# TASK ITEM:
Write out the data below in full. Keep it exact.

# EXCERPTED DATA:
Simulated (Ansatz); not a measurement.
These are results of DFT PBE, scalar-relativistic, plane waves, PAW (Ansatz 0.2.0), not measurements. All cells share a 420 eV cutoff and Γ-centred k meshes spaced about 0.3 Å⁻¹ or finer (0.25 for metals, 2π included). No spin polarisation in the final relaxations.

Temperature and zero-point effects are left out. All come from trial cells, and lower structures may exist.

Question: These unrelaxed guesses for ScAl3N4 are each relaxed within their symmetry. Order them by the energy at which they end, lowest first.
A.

# TASK OUTPUT:
Simulated (Ansatz); not a measurement.
These are results of DFT PBE, scalar-relativistic, plane waves, PAW (Ansatz 0.2.0), not measurements. All cells share a 420 eV cutoff and Γ-centred k meshes spaced about 0.3 Å⁻¹ or finer (0.25 for metals, 2π included). No spin polarisation in the final relaxations.

Temperature and zero-point effects are left out. All come from trial cells, and lower structures may exist.

Question: These unrelaxed guesses for ScAl3N4 are each relaxed within their symmetry. Order them by the energy at which they end, lowest first.
A.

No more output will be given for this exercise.